▶ **DATASET ENTRIES**
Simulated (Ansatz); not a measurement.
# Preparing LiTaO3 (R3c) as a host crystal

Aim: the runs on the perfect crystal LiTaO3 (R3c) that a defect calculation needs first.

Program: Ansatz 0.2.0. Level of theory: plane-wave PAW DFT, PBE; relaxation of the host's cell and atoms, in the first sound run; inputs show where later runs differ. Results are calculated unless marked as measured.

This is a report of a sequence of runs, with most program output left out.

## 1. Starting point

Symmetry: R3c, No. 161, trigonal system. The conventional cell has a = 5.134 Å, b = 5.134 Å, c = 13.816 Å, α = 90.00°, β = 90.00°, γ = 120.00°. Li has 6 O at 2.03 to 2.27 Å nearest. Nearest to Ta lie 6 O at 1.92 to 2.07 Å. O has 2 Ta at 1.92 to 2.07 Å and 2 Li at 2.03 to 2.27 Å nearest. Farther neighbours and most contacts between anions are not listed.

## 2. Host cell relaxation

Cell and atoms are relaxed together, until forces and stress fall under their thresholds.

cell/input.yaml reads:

▶ **REQUIREMENT**
Would you return all of the data exactly as it stands above?

▶ **RESULT**
Simulated (Ansatz); not a measurement.
# Preparing LiTaO3 (R3c) as a host crystal

Aim: the runs on the perfect crystal LiTaO3 (R3c) that a defect calculation needs first.

Program: Ansatz 0.2.0. Level of theory: plane-wave PAW DFT, PBE; relaxation of the host's cell and atoms, in the first sound run; inputs show where later runs differ. Results are calculated unless marked as measured.

This is a report of a sequence of runs, with most program output left out.

## 1. Starting point

Symmetry: R3c, No. 161, trigonal system. The conventional cell has a = 5.134 Å, b = 5.134 Å, c = 13.816 Å, α = 90.00°, β = 90.00°, γ = 120.00°. Li has 6 O at 2.03 to 2.27 Å nearest. Nearest to Ta lie 6 O at 1.92 to 2.07 Å. O has 2 Ta at 1.92 to 2.07 Å and 2 Li at 2.03 to 2.27 Å nearest. Farther neighbours and most contacts between anions are not listed.

## 2. Host cell relaxation

Cell and atoms are relaxed together, until forces and stress fall under their thresholds.

cell/input.yaml reads:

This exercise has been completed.